**Work order:** Please transcribe every entry below exactly as written.

**Entries provided:**
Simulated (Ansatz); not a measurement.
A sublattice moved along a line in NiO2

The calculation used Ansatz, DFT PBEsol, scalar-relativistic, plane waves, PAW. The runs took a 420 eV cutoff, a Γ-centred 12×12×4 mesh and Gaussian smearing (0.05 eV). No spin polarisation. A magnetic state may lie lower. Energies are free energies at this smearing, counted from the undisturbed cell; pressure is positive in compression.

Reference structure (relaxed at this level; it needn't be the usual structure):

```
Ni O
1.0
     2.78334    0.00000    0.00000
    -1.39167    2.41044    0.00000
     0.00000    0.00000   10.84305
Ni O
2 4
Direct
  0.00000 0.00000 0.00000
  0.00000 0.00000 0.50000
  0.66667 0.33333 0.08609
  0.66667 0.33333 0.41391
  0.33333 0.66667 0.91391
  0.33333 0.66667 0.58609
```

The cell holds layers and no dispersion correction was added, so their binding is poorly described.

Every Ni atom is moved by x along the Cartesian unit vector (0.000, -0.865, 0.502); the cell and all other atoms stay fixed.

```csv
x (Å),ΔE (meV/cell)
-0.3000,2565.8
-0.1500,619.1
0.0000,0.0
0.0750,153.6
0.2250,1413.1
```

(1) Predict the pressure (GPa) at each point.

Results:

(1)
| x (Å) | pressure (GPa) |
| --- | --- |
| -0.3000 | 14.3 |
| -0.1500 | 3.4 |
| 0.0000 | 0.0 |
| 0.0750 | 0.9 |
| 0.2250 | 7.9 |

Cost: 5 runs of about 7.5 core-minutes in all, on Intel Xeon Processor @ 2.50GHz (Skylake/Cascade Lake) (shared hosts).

**Written solution:**
Simulated (Ansatz); not a measurement.
A sublattice moved along a line in NiO2

The calculation used Ansatz, DFT PBEsol, scalar-relativistic, plane waves, PAW. The runs took a 420 eV cutoff, a Γ-centred 12×12×4 mesh and Gaussian smearing (0.05 eV). No spin polarisation. A magnetic state may lie lower. Energies are free energies at this smearing, counted from the undisturbed cell; pressure is positive in compression.

Reference structure (relaxed at this level; it needn't be the usual structure):

```
Ni O
1.0
     2.78334    0.00000    0.00000
    -1.39167    2.41044    0.00000
     0.00000    0.00000   10.84305
Ni O
2 4
Direct
  0.00000 0.00000 0.00000
  0.00000 0.00000 0.50000
  0.66667 0.33333 0.08609
  0.66667 0.33333 0.41391
  0.33333 0.66667 0.91391
  0.33333 0.66667 0.58609
```

The cell holds layers and no dispersion correction was added, so their binding is poorly described.

Every Ni atom is moved by x along the Cartesian unit vector (0.000, -0.865, 0.502); the cell and all other atoms stay fixed.

```csv
x (Å),ΔE (meV/cell)
-0.3000,2565.8
-0.1500,619.1
0.0000,0.0
0.0750,153.6
0.2250,1413.1
```

(1) Predict the pressure (GPa) at each point.

Results:

(1)
| x (Å) | pressure (GPa) |
| --- | --- |
| -0.3000 | 14.3 |
| -0.1500 | 3.4 |
| 0.0000 | 0.0 |
| 0.0750 | 0.9 |
| 0.2250 | 7.9 |

Cost: 5 runs of about 7.5 core-minutes in all, on Intel Xeon Processor @ 2.50GHz (Skylake/Cascade Lake) (shared hosts).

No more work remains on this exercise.